■ Given information
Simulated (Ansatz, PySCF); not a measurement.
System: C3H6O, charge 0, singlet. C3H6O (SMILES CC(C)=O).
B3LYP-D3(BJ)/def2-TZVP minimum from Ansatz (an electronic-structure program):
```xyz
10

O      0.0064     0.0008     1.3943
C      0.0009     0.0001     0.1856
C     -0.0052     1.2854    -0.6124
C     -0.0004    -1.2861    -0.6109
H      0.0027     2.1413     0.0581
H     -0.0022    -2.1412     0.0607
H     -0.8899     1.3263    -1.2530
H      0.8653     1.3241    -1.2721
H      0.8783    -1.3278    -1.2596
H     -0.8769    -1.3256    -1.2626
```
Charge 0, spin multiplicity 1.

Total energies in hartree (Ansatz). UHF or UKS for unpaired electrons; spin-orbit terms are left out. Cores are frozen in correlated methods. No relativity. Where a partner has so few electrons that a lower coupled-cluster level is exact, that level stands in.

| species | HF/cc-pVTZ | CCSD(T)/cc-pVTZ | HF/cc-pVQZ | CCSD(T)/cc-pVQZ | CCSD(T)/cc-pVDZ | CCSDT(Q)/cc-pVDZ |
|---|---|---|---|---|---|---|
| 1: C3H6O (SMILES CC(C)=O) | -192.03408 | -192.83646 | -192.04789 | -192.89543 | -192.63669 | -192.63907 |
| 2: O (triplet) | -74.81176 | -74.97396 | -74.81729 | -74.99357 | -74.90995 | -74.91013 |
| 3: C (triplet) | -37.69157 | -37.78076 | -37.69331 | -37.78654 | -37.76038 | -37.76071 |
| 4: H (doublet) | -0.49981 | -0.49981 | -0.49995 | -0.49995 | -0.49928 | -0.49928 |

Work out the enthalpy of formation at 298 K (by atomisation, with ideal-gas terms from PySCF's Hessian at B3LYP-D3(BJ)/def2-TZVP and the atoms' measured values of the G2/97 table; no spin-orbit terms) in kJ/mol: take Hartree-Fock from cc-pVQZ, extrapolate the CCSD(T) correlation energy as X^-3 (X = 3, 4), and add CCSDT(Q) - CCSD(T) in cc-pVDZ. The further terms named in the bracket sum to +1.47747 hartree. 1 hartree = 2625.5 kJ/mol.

■ Activity
Word for word, please print every line from the beginning of the records to the line bearing "Charge 0, spin multiplicity 1.", counting both ends and stopping there.

■ Your response
Simulated (Ansatz, PySCF); not a measurement.
System: C3H6O, charge 0, singlet. C3H6O (SMILES CC(C)=O).
B3LYP-D3(BJ)/def2-TZVP minimum from Ansatz (an electronic-structure program):
```xyz
10

O      0.0064     0.0008     1.3943
C      0.0009     0.0001     0.1856
C     -0.0052     1.2854    -0.6124
C     -0.0004    -1.2861    -0.6109
H      0.0027     2.1413     0.0581
H     -0.0022    -2.1412     0.0607
H     -0.8899     1.3263    -1.2530
H      0.8653     1.3241    -1.2721
H      0.8783    -1.3278    -1.2596
H     -0.8769    -1.3256    -1.2626
```
Charge 0, spin multiplicity 1.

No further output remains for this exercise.